[RECORDS SUPPLIED — start]

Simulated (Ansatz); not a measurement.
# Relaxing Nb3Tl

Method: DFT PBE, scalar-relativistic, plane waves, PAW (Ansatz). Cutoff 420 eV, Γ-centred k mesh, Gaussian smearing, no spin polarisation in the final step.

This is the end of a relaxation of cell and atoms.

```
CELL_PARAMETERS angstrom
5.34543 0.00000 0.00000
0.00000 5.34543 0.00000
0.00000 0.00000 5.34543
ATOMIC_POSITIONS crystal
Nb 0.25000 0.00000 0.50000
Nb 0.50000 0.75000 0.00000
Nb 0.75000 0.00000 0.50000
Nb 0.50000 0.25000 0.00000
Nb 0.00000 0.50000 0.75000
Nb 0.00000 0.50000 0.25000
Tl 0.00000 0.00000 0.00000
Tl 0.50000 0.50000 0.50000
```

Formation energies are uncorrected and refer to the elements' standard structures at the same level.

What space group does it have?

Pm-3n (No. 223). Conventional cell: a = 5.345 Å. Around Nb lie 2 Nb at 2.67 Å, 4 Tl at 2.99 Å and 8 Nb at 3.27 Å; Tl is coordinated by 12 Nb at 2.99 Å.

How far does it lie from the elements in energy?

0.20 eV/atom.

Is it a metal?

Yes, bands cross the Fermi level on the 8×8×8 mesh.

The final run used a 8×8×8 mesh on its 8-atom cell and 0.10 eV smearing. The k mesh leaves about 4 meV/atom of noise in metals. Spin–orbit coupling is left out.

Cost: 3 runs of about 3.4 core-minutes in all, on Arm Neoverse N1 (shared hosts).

[RECORDS SUPPLIED — finish]

**TASK ITEM**: Reproduce, exactly and without additions, the run of lines from the start of the listing above to the line bearing "What space group does it have?", inclusive.

**TASK OUTPUT**:
Simulated (Ansatz); not a measurement.
# Relaxing Nb3Tl

Method: DFT PBE, scalar-relativistic, plane waves, PAW (Ansatz). Cutoff 420 eV, Γ-centred k mesh, Gaussian smearing, no spin polarisation in the final step.

This is the end of a relaxation of cell and atoms.

```
CELL_PARAMETERS angstrom
5.34543 0.00000 0.00000
0.00000 5.34543 0.00000
0.00000 0.00000 5.34543
ATOMIC_POSITIONS crystal
Nb 0.25000 0.00000 0.50000
Nb 0.50000 0.75000 0.00000
Nb 0.75000 0.00000 0.50000
Nb 0.50000 0.25000 0.00000
Nb 0.00000 0.50000 0.75000
Nb 0.00000 0.50000 0.25000
Tl 0.00000 0.00000 0.00000
Tl 0.50000 0.50000 0.50000
```

Formation energies are uncorrected and refer to the elements' standard structures at the same level.

What space group does it have?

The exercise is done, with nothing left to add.